*** RECORDED INFORMATION Section Begins ***

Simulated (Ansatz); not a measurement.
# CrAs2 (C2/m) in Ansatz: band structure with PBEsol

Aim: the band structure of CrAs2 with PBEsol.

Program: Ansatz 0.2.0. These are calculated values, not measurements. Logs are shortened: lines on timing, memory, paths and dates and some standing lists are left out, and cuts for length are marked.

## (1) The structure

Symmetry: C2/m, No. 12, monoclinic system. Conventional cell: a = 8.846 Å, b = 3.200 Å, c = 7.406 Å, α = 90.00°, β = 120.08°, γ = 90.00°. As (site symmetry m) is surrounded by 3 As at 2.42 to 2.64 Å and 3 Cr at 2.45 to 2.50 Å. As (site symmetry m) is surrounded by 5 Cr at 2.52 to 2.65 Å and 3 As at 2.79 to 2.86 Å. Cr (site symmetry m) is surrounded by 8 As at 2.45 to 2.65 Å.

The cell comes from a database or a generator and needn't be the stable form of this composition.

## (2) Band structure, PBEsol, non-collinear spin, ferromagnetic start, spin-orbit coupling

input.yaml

*** RECORDED INFORMATION Section Ends ***

WORK TASK: All lines from the opening of the records through the line where "## (1) The structure" occurs are to be output verbatim. No other line belongs in the answer.

ANSWER SECTION:
Simulated (Ansatz); not a measurement.
# CrAs2 (C2/m) in Ansatz: band structure with PBEsol

Aim: the band structure of CrAs2 with PBEsol.

Program: Ansatz 0.2.0. These are calculated values, not measurements. Logs are shortened: lines on timing, memory, paths and dates and some standing lists are left out, and cuts for length are marked.

## (1) The structure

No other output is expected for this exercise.